** Task item **
When the line containing "PySCF 2.14.0. Atoms" is found in the data below, copy it and each line after it through the line containing "With the program's", exactly and with no others.

** Dataset excerpts **
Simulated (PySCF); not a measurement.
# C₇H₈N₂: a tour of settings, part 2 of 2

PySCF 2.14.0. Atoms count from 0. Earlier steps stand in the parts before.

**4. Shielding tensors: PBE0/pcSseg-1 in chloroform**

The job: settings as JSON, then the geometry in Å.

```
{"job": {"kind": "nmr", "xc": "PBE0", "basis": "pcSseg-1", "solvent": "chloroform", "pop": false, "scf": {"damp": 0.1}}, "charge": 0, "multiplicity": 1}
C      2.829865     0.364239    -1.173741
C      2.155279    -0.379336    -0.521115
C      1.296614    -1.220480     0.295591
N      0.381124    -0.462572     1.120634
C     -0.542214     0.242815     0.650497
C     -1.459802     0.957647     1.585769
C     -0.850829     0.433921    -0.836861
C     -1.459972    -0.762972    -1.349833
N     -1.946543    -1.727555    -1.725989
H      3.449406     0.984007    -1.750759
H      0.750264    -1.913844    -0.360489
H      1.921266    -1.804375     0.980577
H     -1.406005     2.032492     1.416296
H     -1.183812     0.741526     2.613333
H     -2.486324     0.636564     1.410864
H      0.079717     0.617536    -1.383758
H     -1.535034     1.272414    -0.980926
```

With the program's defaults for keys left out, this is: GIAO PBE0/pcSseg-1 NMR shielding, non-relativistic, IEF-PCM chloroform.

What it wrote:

** Result **
PySCF 2.14.0. Atoms count from 0. Earlier steps stand in the parts before.

**4. Shielding tensors: PBE0/pcSseg-1 in chloroform**

The job: settings as JSON, then the geometry in Å.

```
{"job": {"kind": "nmr", "xc": "PBE0", "basis": "pcSseg-1", "solvent": "chloroform", "pop": false, "scf": {"damp": 0.1}}, "charge": 0, "multiplicity": 1}
C      2.829865     0.364239    -1.173741
C      2.155279    -0.379336    -0.521115
C      1.296614    -1.220480     0.295591
N      0.381124    -0.462572     1.120634
C     -0.542214     0.242815     0.650497
C     -1.459802     0.957647     1.585769
C     -0.850829     0.433921    -0.836861
C     -1.459972    -0.762972    -1.349833
N     -1.946543    -1.727555    -1.725989
H      3.449406     0.984007    -1.750759
H      0.750264    -1.913844    -0.360489
H      1.921266    -1.804375     0.980577
H     -1.406005     2.032492     1.416296
H     -1.183812     0.741526     2.613333
H     -2.486324     0.636564     1.410864
H      0.079717     0.617536    -1.383758
H     -1.535034     1.272414    -0.980926
```

With the program's defaults for keys left out, this is: GIAO PBE0/pcSseg-1 NMR shielding, non-relativistic, IEF-PCM chloroform.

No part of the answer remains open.